**REQUIREMENT**
Once the line holding "2 | 18.75 |" is found in the listing below, write it out and each later line exactly, up to and including the one holding "11 | 12.48 |".

Top of SUPPLIED ENTRIES

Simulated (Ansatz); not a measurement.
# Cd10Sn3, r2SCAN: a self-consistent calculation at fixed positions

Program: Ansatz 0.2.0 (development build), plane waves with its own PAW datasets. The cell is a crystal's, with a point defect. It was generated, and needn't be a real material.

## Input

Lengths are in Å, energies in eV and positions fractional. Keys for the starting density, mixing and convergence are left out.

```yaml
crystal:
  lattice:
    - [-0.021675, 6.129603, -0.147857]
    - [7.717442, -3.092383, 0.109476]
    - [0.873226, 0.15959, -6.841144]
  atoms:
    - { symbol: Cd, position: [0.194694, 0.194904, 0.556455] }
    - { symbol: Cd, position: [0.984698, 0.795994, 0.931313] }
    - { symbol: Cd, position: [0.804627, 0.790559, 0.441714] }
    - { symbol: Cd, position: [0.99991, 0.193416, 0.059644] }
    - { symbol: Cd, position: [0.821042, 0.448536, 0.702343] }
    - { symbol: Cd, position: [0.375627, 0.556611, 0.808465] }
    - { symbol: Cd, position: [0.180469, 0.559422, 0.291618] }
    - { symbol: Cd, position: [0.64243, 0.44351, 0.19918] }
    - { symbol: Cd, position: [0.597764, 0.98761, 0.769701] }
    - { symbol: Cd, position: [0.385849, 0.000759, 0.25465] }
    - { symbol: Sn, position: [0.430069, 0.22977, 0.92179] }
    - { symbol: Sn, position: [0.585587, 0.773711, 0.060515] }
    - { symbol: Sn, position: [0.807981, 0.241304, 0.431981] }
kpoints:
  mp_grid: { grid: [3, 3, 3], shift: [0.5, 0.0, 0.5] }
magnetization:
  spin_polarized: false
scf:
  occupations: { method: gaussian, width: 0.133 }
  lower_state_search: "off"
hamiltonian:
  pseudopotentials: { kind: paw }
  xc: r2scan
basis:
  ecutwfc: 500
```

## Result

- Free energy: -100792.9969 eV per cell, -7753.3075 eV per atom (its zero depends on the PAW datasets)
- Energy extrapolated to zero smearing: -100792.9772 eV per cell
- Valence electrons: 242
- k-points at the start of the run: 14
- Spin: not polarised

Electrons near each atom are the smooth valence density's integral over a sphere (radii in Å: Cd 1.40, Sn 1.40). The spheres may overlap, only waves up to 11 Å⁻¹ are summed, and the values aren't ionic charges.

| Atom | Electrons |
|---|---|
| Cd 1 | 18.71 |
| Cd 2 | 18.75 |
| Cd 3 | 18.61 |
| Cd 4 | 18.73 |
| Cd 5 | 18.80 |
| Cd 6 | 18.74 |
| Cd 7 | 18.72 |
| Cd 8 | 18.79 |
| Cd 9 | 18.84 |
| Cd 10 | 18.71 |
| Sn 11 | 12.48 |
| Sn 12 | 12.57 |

Bottom of SUPPLIED ENTRIES

**EXERCISE SOLUTION**
| Cd 2 | 18.75 |
| Cd 3 | 18.61 |
| Cd 4 | 18.73 |
| Cd 5 | 18.80 |
| Cd 6 | 18.74 |
| Cd 7 | 18.72 |
| Cd 8 | 18.79 |
| Cd 9 | 18.84 |
| Cd 10 | 18.71 |
| Sn 11 | 12.48 |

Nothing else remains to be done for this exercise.